* [Work order] Taking the entries below from the top, restate each line exactly and end with the line containing "# BiSb in two plane-wave programs".

##### Source data #####
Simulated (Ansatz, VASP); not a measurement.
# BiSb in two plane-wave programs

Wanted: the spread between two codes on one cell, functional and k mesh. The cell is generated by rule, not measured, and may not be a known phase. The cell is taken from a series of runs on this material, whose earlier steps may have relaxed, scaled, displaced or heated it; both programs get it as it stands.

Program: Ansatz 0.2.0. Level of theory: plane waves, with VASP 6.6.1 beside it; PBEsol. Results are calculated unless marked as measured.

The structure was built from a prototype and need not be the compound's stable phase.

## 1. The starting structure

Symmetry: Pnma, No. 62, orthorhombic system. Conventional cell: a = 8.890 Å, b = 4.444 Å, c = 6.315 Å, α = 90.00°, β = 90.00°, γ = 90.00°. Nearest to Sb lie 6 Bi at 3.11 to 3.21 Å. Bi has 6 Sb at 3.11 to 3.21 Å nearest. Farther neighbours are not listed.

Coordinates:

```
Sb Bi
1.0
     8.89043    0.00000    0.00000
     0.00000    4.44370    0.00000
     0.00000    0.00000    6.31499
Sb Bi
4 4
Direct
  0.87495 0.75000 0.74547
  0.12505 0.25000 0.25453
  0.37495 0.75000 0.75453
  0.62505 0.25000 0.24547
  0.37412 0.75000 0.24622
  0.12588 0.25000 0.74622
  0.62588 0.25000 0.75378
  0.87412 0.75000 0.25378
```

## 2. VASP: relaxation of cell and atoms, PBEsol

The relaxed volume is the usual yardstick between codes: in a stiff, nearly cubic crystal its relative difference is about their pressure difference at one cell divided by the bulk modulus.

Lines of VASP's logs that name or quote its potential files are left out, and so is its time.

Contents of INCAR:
#####

* [Answer box]
Simulated (Ansatz, VASP); not a measurement.
# BiSb in two plane-wave programs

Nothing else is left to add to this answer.